Assignment:
Nothing in the data below may be left out; return all of it exactly.

-*-*-
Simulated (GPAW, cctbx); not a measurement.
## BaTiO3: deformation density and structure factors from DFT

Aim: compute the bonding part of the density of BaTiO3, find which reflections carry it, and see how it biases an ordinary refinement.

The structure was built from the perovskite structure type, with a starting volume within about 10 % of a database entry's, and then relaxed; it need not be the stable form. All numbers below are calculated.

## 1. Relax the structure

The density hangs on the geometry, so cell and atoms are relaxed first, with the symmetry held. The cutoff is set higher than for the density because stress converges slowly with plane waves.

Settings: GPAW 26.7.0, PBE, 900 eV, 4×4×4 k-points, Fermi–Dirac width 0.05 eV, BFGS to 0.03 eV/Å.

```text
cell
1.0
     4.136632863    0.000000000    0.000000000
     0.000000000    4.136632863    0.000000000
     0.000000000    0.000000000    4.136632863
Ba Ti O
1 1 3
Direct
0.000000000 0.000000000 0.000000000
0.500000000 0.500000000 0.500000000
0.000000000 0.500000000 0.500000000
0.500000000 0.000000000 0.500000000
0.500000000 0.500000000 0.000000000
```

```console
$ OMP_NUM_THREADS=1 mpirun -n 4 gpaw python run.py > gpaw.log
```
-*-*-

Task solution:
Simulated (GPAW, cctbx); not a measurement.
## BaTiO3: deformation density and structure factors from DFT

Aim: compute the bonding part of the density of BaTiO3, find which reflections carry it, and see how it biases an ordinary refinement.

The structure was built from the perovskite structure type, with a starting volume within about 10 % of a database entry's, and then relaxed; it need not be the stable form. All numbers below are calculated.

## 1. Relax the structure

The density hangs on the geometry, so cell and atoms are relaxed first, with the symmetry held. The cutoff is set higher than for the density because stress converges slowly with plane waves.

Settings: GPAW 26.7.0, PBE, 900 eV, 4×4×4 k-points, Fermi–Dirac width 0.05 eV, BFGS to 0.03 eV/Å.

```text
cell
1.0
     4.136632863    0.000000000    0.000000000
     0.000000000    4.136632863    0.000000000
     0.000000000    0.000000000    4.136632863
Ba Ti O
1 1 3
Direct
0.000000000 0.000000000 0.000000000
0.500000000 0.500000000 0.500000000
0.000000000 0.500000000 0.500000000
0.500000000 0.000000000 0.500000000
0.500000000 0.500000000 0.000000000
```

```console
$ OMP_NUM_THREADS=1 mpirun -n 4 gpaw python run.py > gpaw.log
```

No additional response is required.